- _Work order_:
Start at the top of the records below and copy them exactly to the end.

+++

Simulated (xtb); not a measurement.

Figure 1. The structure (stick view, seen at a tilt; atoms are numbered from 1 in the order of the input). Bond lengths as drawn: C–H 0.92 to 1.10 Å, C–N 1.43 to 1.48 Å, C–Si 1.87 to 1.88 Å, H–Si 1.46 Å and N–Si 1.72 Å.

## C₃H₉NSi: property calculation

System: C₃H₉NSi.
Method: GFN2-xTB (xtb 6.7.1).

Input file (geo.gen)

+++

- _Answer box_:
Simulated (xtb); not a measurement.

Figure 1. The structure (stick view, seen at a tilt; atoms are numbered from 1 in the order of the input). Bond lengths as drawn: C–H 0.92 to 1.10 Å, C–N 1.43 to 1.48 Å, C–Si 1.87 to 1.88 Å, H–Si 1.46 Å and N–Si 1.72 Å.

## C₃H₉NSi: property calculation

System: C₃H₉NSi.
Method: GFN2-xTB (xtb 6.7.1).

Input file (geo.gen)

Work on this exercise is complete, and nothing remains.